### Action item
Hand back all of the records exactly as they read.

*** Record excerpts ***
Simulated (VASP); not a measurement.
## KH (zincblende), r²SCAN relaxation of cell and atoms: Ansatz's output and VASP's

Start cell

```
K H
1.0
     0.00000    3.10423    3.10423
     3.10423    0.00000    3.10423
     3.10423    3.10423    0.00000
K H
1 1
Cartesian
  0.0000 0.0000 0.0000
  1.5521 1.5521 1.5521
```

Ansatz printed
*** End of Record excerpts ***

### Exercise solution
Simulated (VASP); not a measurement.
## KH (zincblende), r²SCAN relaxation of cell and atoms: Ansatz's output and VASP's

Start cell

```
K H
1.0
     0.00000    3.10423    3.10423
     3.10423    0.00000    3.10423
     3.10423    3.10423    0.00000
K H
1 1
Cartesian
  0.0000 0.0000 0.0000
  1.5521 1.5521 1.5521
```

Ansatz printed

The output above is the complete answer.